> _Extracted material_:
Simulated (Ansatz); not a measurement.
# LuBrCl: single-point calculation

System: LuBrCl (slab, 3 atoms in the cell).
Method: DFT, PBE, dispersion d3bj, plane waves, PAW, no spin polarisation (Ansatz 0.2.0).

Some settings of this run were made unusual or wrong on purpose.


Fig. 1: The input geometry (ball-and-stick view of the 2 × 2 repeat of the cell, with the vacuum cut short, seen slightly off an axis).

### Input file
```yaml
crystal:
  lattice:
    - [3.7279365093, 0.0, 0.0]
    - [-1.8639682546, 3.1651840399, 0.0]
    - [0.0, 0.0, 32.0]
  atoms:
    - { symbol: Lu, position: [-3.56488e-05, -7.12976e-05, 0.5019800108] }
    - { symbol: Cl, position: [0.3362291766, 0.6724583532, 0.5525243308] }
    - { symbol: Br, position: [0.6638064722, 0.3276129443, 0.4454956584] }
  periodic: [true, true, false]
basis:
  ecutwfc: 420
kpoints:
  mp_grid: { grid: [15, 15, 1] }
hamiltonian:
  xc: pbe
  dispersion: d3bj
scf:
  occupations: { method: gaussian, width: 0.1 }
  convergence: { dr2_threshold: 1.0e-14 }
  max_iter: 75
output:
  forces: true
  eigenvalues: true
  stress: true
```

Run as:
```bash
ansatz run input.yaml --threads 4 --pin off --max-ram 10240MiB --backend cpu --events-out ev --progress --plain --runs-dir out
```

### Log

> _Action item_: Begin at the first line of the entries above and copy every line exactly, ending with the line that contains "Some settings of".

> _Task output_:
Simulated (Ansatz); not a measurement.
# LuBrCl: single-point calculation

System: LuBrCl (slab, 3 atoms in the cell).
Method: DFT, PBE, dispersion d3bj, plane waves, PAW, no spin polarisation (Ansatz 0.2.0).

Some settings of this run were made unusual or wrong on purpose.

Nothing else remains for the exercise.